** Entries shown **
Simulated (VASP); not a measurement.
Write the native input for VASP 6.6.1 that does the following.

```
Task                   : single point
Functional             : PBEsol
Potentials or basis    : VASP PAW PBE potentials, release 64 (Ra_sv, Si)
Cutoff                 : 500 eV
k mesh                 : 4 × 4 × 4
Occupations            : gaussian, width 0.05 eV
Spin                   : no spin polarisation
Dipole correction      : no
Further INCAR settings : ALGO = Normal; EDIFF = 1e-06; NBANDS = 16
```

** Work instruction **
Could you print all of the entries again exactly as they stand?

** Task output **
Simulated (VASP); not a measurement.
Write the native input for VASP 6.6.1 that does the following.

```
Task                   : single point
Functional             : PBEsol
Potentials or basis    : VASP PAW PBE potentials, release 64 (Ra_sv, Si)
Cutoff                 : 500 eV
k mesh                 : 4 × 4 × 4
Occupations            : gaussian, width 0.05 eV
Spin                   : no spin polarisation
Dipole correction      : no
Further INCAR settings : ALGO = Normal; EDIFF = 1e-06; NBANDS = 16
```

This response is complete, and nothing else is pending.